Work item. The complete listing below should be transcribed precisely.

- - -
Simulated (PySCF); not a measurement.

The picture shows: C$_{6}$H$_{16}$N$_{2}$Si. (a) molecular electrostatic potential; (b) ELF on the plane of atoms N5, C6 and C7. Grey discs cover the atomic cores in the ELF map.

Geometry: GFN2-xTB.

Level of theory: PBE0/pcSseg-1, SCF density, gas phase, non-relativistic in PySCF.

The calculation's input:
- - -

Exercise output.
Simulated (PySCF); not a measurement.

The picture shows: C$_{6}$H$_{16}$N$_{2}$Si. (a) molecular electrostatic potential; (b) ELF on the plane of atoms N5, C6 and C7. Grey discs cover the atomic cores in the ELF map.

Geometry: GFN2-xTB.

Level of theory: PBE0/pcSseg-1, SCF density, gas phase, non-relativistic in PySCF.

The calculation's input:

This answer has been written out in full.